→ Exercise data
########
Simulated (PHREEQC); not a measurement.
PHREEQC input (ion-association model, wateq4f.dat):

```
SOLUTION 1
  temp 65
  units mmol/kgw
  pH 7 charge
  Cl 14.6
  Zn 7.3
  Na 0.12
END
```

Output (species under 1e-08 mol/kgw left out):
########

→ Activity
The answer is all of the material, repeated exactly.

→ Solution
Simulated (PHREEQC); not a measurement.
PHREEQC input (ion-association model, wateq4f.dat):

```
SOLUTION 1
  temp 65
  units mmol/kgw
  pH 7 charge
  Cl 14.6
  Zn 7.3
  Na 0.12
END
```

Output (species under 1e-08 mol/kgw left out):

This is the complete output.